━━━━━━━━━━
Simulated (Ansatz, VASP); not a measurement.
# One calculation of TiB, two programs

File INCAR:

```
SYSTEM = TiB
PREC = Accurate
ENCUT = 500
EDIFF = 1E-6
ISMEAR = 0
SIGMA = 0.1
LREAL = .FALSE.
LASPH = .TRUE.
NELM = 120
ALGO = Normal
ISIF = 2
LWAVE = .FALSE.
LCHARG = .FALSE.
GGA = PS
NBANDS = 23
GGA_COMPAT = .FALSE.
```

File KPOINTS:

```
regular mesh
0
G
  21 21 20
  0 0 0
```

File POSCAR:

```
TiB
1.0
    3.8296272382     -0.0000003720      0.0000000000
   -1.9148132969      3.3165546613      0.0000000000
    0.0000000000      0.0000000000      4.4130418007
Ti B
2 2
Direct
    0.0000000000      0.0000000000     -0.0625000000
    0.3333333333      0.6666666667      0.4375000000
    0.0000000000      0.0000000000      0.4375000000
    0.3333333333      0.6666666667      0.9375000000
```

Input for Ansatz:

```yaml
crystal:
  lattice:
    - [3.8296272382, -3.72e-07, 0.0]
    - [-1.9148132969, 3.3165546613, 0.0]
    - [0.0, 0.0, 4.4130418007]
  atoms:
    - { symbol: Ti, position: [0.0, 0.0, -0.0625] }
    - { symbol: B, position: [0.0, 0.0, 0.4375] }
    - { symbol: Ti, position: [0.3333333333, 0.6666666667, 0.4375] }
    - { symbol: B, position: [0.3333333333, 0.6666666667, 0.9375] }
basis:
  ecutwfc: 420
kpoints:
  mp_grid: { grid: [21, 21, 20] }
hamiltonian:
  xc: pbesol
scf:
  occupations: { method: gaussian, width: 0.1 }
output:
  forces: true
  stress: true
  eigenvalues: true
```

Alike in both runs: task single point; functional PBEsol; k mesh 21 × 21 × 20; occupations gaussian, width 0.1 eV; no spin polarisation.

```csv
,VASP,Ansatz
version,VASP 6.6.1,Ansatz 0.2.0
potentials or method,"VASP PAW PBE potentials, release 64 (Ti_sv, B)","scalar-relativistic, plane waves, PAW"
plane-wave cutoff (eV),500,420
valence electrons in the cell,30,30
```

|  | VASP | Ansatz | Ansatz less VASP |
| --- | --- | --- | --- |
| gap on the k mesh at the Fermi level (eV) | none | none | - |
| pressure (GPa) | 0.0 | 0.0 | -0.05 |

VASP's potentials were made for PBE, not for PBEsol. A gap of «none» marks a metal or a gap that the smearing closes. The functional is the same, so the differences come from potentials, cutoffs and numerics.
━━━━━━━━━━

Using the data above, extract exactly the lines from the one that holds "# One calculation of TiB, two programs" to the one that holds "less VASP |", both ends included, and no others.

> **Written solution**
# One calculation of TiB, two programs

File INCAR:

```
SYSTEM = TiB
PREC = Accurate
ENCUT = 500
EDIFF = 1E-6
ISMEAR = 0
SIGMA = 0.1
LREAL = .FALSE.
LASPH = .TRUE.
NELM = 120
ALGO = Normal
ISIF = 2
LWAVE = .FALSE.
LCHARG = .FALSE.
GGA = PS
NBANDS = 23
GGA_COMPAT = .FALSE.
```

File KPOINTS:

```
regular mesh
0
G
  21 21 20
  0 0 0
```

File POSCAR:

```
TiB
1.0
    3.8296272382     -0.0000003720      0.0000000000
   -1.9148132969      3.3165546613      0.0000000000
    0.0000000000      0.0000000000      4.4130418007
Ti B
2 2
Direct
    0.0000000000      0.0000000000     -0.0625000000
    0.3333333333      0.6666666667      0.4375000000
    0.0000000000      0.0000000000      0.4375000000
    0.3333333333      0.6666666667      0.9375000000
```

Input for Ansatz:

```yaml
crystal:
  lattice:
    - [3.8296272382, -3.72e-07, 0.0]
    - [-1.9148132969, 3.3165546613, 0.0]
    - [0.0, 0.0, 4.4130418007]
  atoms:
    - { symbol: Ti, position: [0.0, 0.0, -0.0625] }
    - { symbol: B, position: [0.0, 0.0, 0.4375] }
    - { symbol: Ti, position: [0.3333333333, 0.6666666667, 0.4375] }
    - { symbol: B, position: [0.3333333333, 0.6666666667, 0.9375] }
basis:
  ecutwfc: 420
kpoints:
  mp_grid: { grid: [21, 21, 20] }
hamiltonian:
  xc: pbesol
scf:
  occupations: { method: gaussian, width: 0.1 }
output:
  forces: true
  stress: true
  eigenvalues: true
```

Alike in both runs: task single point; functional PBEsol; k mesh 21 × 21 × 20; occupations gaussian, width 0.1 eV; no spin polarisation.

```csv
,VASP,Ansatz
version,VASP 6.6.1,Ansatz 0.2.0
potentials or method,"VASP PAW PBE potentials, release 64 (Ti_sv, B)","scalar-relativistic, plane waves, PAW"
plane-wave cutoff (eV),500,420
valence electrons in the cell,30,30
```

|  | VASP | Ansatz | Ansatz less VASP |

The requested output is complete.